* **DATA FOR ANALYSIS**:
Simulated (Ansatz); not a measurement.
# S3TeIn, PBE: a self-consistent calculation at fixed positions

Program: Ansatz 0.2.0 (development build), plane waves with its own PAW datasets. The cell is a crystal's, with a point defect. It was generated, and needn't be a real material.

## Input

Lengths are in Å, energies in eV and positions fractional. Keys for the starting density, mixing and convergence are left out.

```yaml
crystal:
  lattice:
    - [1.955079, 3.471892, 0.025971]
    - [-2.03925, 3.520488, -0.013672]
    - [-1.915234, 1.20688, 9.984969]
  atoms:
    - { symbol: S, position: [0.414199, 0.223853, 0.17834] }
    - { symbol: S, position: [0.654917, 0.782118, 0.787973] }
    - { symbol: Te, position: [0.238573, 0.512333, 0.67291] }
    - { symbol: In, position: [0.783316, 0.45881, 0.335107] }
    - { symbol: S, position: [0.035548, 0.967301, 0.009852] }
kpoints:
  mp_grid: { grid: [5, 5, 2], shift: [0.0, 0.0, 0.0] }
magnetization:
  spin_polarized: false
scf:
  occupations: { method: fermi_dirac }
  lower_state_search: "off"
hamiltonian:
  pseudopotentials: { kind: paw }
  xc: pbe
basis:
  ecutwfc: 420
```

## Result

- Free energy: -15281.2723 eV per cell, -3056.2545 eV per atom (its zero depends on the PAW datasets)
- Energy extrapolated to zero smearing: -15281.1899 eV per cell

* **EXERCISE**: Output only the lines from the top of the entries through the one holding "- Free energy: -15281.2723", copied exactly.

* **SOLUTION**:
Simulated (Ansatz); not a measurement.
# S3TeIn, PBE: a self-consistent calculation at fixed positions

Program: Ansatz 0.2.0 (development build), plane waves with its own PAW datasets. The cell is a crystal's, with a point defect. It was generated, and needn't be a real material.

## Input

Lengths are in Å, energies in eV and positions fractional. Keys for the starting density, mixing and convergence are left out.

```yaml
crystal:
  lattice:
    - [1.955079, 3.471892, 0.025971]
    - [-2.03925, 3.520488, -0.013672]
    - [-1.915234, 1.20688, 9.984969]
  atoms:
    - { symbol: S, position: [0.414199, 0.223853, 0.17834] }
    - { symbol: S, position: [0.654917, 0.782118, 0.787973] }
    - { symbol: Te, position: [0.238573, 0.512333, 0.67291] }
    - { symbol: In, position: [0.783316, 0.45881, 0.335107] }
    - { symbol: S, position: [0.035548, 0.967301, 0.009852] }
kpoints:
  mp_grid: { grid: [5, 5, 2], shift: [0.0, 0.0, 0.0] }
magnetization:
  spin_polarized: false
scf:
  occupations: { method: fermi_dirac }
  lower_state_search: "off"
hamiltonian:
  pseudopotentials: { kind: paw }
  xc: pbe
basis:
  ecutwfc: 420
```

## Result

- Free energy: -15281.2723 eV per cell, -3056.2545 eV per atom (its zero depends on the PAW datasets)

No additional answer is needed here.